__Work item__.
Every line from the first in the listing below to the line containing "Aim: predict the" is to be repeated exactly, and no line past it.

__Supplied information__.
Content starts

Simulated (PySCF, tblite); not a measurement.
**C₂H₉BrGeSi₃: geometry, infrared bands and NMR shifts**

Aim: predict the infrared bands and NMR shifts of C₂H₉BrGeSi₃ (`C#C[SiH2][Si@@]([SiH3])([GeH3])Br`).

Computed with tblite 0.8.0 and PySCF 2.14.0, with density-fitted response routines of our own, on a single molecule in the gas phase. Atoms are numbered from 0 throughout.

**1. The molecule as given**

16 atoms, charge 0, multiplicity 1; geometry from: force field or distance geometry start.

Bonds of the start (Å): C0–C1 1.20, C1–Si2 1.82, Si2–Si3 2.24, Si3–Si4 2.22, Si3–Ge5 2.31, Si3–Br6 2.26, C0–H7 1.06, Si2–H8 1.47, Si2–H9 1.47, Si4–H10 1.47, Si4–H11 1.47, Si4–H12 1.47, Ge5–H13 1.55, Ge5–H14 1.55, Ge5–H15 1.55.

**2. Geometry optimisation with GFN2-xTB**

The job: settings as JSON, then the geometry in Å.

Content ends

__Task answer__.
Simulated (PySCF, tblite); not a measurement.
**C₂H₉BrGeSi₃: geometry, infrared bands and NMR shifts**

Aim: predict the infrared bands and NMR shifts of C₂H₉BrGeSi₃ (`C#C[SiH2][Si@@]([SiH3])([GeH3])Br`).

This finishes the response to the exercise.